__REQUIREMENT__
Repeat only the lines below from the one containing "Bonds of the" through the one containing "Method: GIAO PBE0/pcSseg-1", inclusive, exactly as written.

__GIVEN DATA__
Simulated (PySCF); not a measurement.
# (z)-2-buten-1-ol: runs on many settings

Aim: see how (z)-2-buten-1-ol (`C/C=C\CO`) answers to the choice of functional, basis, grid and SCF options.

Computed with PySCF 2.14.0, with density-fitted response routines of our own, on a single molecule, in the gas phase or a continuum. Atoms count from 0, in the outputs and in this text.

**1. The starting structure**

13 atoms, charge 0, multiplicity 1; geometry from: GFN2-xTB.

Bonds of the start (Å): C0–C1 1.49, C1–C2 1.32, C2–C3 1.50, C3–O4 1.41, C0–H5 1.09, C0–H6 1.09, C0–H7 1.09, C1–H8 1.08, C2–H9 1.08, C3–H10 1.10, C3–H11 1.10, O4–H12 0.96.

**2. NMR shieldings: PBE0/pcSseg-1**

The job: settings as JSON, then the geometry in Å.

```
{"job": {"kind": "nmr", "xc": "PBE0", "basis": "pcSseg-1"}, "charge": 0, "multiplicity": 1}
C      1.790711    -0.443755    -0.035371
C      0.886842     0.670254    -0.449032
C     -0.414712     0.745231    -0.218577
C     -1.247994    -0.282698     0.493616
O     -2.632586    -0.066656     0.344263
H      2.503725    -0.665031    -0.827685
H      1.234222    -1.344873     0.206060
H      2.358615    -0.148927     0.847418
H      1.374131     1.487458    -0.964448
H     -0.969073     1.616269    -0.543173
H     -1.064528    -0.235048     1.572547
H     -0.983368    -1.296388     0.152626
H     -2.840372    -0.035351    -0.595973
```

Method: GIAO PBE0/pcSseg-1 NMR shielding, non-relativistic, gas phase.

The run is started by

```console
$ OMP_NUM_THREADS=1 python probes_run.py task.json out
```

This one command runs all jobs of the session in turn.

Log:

__WRITTEN SOLUTION__
Bonds of the start (Å): C0–C1 1.49, C1–C2 1.32, C2–C3 1.50, C3–O4 1.41, C0–H5 1.09, C0–H6 1.09, C0–H7 1.09, C1–H8 1.08, C2–H9 1.08, C3–H10 1.10, C3–H11 1.10, O4–H12 0.96.

**2. NMR shieldings: PBE0/pcSseg-1**

The job: settings as JSON, then the geometry in Å.

```
{"job": {"kind": "nmr", "xc": "PBE0", "basis": "pcSseg-1"}, "charge": 0, "multiplicity": 1}
C      1.790711    -0.443755    -0.035371
C      0.886842     0.670254    -0.449032
C     -0.414712     0.745231    -0.218577
C     -1.247994    -0.282698     0.493616
O     -2.632586    -0.066656     0.344263
H      2.503725    -0.665031    -0.827685
H      1.234222    -1.344873     0.206060
H      2.358615    -0.148927     0.847418
H      1.374131     1.487458    -0.964448
H     -0.969073     1.616269    -0.543173
H     -1.064528    -0.235048     1.572547
H     -0.983368    -1.296388     0.152626
H     -2.840372    -0.035351    -0.595973
```

Method: GIAO PBE0/pcSseg-1 NMR shielding, non-relativistic, gas phase.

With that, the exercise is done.